Listed entries »
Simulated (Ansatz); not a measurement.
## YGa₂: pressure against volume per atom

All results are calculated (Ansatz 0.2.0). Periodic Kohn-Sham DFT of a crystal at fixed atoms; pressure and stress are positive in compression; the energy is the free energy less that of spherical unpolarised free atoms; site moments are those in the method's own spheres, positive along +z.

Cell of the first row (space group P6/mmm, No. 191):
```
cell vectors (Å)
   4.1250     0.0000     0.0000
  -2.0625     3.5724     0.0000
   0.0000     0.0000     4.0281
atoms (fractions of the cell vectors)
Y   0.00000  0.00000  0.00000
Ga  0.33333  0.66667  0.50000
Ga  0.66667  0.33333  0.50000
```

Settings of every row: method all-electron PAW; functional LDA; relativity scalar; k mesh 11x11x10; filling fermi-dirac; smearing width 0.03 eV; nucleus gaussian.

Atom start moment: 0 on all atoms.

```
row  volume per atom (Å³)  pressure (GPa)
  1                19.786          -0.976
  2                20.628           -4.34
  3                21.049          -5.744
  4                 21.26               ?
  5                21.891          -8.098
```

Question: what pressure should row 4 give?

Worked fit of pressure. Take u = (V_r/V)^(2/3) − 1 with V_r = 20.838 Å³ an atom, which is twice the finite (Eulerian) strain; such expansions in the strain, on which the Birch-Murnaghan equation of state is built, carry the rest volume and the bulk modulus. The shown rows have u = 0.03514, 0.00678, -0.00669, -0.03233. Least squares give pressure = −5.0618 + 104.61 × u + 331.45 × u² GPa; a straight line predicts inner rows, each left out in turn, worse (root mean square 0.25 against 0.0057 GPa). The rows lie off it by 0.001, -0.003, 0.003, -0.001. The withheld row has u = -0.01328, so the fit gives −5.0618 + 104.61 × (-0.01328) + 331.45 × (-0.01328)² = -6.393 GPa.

Activity » Starting at the first line of the records, print each line exactly, stopping after the line that contains "Question: what pressure should row 4 give?".

Written response »
Simulated (Ansatz); not a measurement.
## YGa₂: pressure against volume per atom

All results are calculated (Ansatz 0.2.0). Periodic Kohn-Sham DFT of a crystal at fixed atoms; pressure and stress are positive in compression; the energy is the free energy less that of spherical unpolarised free atoms; site moments are those in the method's own spheres, positive along +z.

Cell of the first row (space group P6/mmm, No. 191):
```
cell vectors (Å)
   4.1250     0.0000     0.0000
  -2.0625     3.5724     0.0000
   0.0000     0.0000     4.0281
atoms (fractions of the cell vectors)
Y   0.00000  0.00000  0.00000
Ga  0.33333  0.66667  0.50000
Ga  0.66667  0.33333  0.50000
```

Settings of every row: method all-electron PAW; functional LDA; relativity scalar; k mesh 11x11x10; filling fermi-dirac; smearing width 0.03 eV; nucleus gaussian.

Atom start moment: 0 on all atoms.

```
row  volume per atom (Å³)  pressure (GPa)
  1                19.786          -0.976
  2                20.628           -4.34
  3                21.049          -5.744
  4                 21.26               ?
  5                21.891          -8.098
```

Question: what pressure should row 4 give?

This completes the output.